Data provided —
★ ★ ★ ★ ★ ★ ★

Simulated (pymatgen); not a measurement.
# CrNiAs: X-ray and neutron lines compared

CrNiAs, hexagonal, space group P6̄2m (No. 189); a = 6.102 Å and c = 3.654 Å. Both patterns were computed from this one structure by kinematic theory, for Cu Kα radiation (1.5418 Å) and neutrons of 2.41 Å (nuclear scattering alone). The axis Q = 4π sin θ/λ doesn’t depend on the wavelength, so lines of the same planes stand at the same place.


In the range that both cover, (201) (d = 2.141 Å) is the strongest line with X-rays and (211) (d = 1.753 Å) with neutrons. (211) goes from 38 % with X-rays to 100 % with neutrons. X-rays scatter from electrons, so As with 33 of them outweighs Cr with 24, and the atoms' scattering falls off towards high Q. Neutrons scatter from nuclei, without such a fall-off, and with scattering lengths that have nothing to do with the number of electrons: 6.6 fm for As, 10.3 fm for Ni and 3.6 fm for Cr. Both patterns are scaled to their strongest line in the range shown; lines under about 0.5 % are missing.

★ ★ ★ ★ ★ ★ ★

Work order —
From beginning to end, the data must be duplicated exactly.

Exercise output —
Simulated (pymatgen); not a measurement.
# CrNiAs: X-ray and neutron lines compared

CrNiAs, hexagonal, space group P6̄2m (No. 189); a = 6.102 Å and c = 3.654 Å. Both patterns were computed from this one structure by kinematic theory, for Cu Kα radiation (1.5418 Å) and neutrons of 2.41 Å (nuclear scattering alone). The axis Q = 4π sin θ/λ doesn’t depend on the wavelength, so lines of the same planes stand at the same place.


In the range that both cover, (201) (d = 2.141 Å) is the strongest line with X-rays and (211) (d = 1.753 Å) with neutrons. (211) goes from 38 % with X-rays to 100 % with neutrons. X-rays scatter from electrons, so As with 33 of them outweighs Cr with 24, and the atoms' scattering falls off towards high Q. Neutrons scatter from nuclei, without such a fall-off, and with scattering lengths that have nothing to do with the number of electrons: 6.6 fm for As, 10.3 fm for Ni and 3.6 fm for Cr. Both patterns are scaled to their strongest line in the range shown; lines under about 0.5 % are missing.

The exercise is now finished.